• [Work instruction]
Set down all the entries again, word for word.

• [Data under study]
-*-*-
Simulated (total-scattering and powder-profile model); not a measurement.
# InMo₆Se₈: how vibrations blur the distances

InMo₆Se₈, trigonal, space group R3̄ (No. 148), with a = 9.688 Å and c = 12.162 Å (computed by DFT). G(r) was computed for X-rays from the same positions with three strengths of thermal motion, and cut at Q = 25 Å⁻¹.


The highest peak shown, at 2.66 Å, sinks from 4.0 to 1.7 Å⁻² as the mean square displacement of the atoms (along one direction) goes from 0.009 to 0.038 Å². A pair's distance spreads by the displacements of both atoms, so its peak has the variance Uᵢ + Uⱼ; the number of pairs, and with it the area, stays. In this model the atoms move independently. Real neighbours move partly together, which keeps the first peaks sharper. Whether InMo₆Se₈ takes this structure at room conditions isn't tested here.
-*-*-

• [Worked solution]
Simulated (total-scattering and powder-profile model); not a measurement.
# InMo₆Se₈: how vibrations blur the distances

InMo₆Se₈, trigonal, space group R3̄ (No. 148), with a = 9.688 Å and c = 12.162 Å (computed by DFT). G(r) was computed for X-rays from the same positions with three strengths of thermal motion, and cut at Q = 25 Å⁻¹.


The highest peak shown, at 2.66 Å, sinks from 4.0 to 1.7 Å⁻² as the mean square displacement of the atoms (along one direction) goes from 0.009 to 0.038 Å². A pair's distance spreads by the displacements of both atoms, so its peak has the variance Uᵢ + Uⱼ; the number of pairs, and with it the area, stays. In this model the atoms move independently. Real neighbours move partly together, which keeps the first peaks sharper. Whether InMo₆Se₈ takes this structure at room conditions isn't tested here.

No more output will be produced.